> [Brief]: Using the entries below, write out the line with "r2SCAN from PBE**", the line with "Each is the", and every line in between, exactly as each is written.

> [Extracted data]:
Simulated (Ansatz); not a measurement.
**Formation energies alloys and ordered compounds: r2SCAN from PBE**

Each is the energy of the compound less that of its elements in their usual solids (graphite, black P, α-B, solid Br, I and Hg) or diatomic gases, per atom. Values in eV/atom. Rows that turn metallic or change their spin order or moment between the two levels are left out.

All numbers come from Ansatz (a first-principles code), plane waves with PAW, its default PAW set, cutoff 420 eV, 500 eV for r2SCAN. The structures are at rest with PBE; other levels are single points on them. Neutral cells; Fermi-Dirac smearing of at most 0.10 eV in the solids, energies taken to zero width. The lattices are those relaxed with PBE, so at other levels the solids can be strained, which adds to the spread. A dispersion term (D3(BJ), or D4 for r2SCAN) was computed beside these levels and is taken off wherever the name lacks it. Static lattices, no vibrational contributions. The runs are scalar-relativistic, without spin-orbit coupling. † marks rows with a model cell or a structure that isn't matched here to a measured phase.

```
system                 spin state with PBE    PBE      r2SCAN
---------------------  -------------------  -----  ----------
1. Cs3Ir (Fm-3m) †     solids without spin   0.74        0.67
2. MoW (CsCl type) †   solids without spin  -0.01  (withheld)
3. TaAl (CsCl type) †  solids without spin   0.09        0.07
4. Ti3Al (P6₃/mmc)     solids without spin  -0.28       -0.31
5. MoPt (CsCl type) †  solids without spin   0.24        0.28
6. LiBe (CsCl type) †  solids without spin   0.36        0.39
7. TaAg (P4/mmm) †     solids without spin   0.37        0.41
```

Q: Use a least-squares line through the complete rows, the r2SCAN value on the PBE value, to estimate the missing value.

> [Exercise answer]:
**Formation energies alloys and ordered compounds: r2SCAN from PBE**

Each is the energy of the compound less that of its elements in their usual solids (graphite, black P, α-B, solid Br, I and Hg) or diatomic gases, per atom. Values in eV/atom. Rows that turn metallic or change their spin order or moment between the two levels are left out.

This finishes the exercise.